| Work item |
Below is some data; print it all back exactly.

※
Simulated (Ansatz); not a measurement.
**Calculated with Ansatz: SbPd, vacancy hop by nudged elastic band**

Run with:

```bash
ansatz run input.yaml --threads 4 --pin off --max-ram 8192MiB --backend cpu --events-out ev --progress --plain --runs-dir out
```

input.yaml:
※

| Exercise output |
Simulated (Ansatz); not a measurement.
**Calculated with Ansatz: SbPd, vacancy hop by nudged elastic band**

Run with:

```bash
ansatz run input.yaml --threads 4 --pin off --max-ram 8192MiB --backend cpu --events-out ev --progress --plain --runs-dir out
```

input.yaml:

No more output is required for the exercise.